REQUIRED ACTION:
All that is needed is the listing, transcribed exactly and in full.

--- DATA EXTRACTS Enclosed Below ---

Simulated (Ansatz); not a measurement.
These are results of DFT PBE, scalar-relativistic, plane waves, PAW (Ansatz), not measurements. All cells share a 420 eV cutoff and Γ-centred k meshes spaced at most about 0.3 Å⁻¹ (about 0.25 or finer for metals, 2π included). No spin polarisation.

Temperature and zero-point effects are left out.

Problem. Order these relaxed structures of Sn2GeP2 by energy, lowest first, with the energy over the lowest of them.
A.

--- End of Enclosed DATA EXTRACTS ---

YOUR SOLUTION:
Simulated (Ansatz); not a measurement.
These are results of DFT PBE, scalar-relativistic, plane waves, PAW (Ansatz), not measurements. All cells share a 420 eV cutoff and Γ-centred k meshes spaced at most about 0.3 Å⁻¹ (about 0.25 or finer for metals, 2π included). No spin polarisation.

Temperature and zero-point effects are left out.

Problem. Order these relaxed structures of Sn2GeP2 by energy, lowest first, with the energy over the lowest of them.
A.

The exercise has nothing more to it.